Exercise:
Only one portion of the data is to be written out: from the line bearing "Question: What pressure" through the line bearing "The start of". Write it exactly as it appears.

Data extract:
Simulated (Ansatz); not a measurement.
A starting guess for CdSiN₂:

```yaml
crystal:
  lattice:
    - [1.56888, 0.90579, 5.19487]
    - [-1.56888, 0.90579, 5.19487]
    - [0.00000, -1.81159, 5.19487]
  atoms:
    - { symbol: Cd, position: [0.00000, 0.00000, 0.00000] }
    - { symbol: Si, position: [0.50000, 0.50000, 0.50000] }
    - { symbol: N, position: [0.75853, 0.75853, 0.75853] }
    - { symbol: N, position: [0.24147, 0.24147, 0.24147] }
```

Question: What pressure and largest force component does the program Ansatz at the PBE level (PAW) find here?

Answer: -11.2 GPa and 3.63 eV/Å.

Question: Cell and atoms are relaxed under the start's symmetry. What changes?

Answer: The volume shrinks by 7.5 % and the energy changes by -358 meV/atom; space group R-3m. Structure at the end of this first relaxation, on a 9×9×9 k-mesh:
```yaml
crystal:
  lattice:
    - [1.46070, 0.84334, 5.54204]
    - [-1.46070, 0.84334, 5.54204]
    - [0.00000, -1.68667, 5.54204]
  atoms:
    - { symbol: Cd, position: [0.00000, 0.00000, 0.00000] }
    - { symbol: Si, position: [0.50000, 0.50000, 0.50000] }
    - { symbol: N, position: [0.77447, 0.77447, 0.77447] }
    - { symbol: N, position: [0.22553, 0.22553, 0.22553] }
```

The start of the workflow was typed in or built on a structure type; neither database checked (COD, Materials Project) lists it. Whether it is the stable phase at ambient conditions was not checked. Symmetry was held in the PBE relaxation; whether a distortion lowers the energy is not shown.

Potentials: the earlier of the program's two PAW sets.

Response:
Question: What pressure and largest force component does the program Ansatz at the PBE level (PAW) find here?

Answer: -11.2 GPa and 3.63 eV/Å.

Question: Cell and atoms are relaxed under the start's symmetry. What changes?

Answer: The volume shrinks by 7.5 % and the energy changes by -358 meV/atom; space group R-3m. Structure at the end of this first relaxation, on a 9×9×9 k-mesh:
```yaml
crystal:
  lattice:
    - [1.46070, 0.84334, 5.54204]
    - [-1.46070, 0.84334, 5.54204]
    - [0.00000, -1.68667, 5.54204]
  atoms:
    - { symbol: Cd, position: [0.00000, 0.00000, 0.00000] }
    - { symbol: Si, position: [0.50000, 0.50000, 0.50000] }
    - { symbol: N, position: [0.77447, 0.77447, 0.77447] }
    - { symbol: N, position: [0.22553, 0.22553, 0.22553] }
```

The start of the workflow was typed in or built on a structure type; neither database checked (COD, Materials Project) lists it. Whether it is the stable phase at ambient conditions was not checked. Symmetry was held in the PBE relaxation; whether a distortion lowers the energy is not shown.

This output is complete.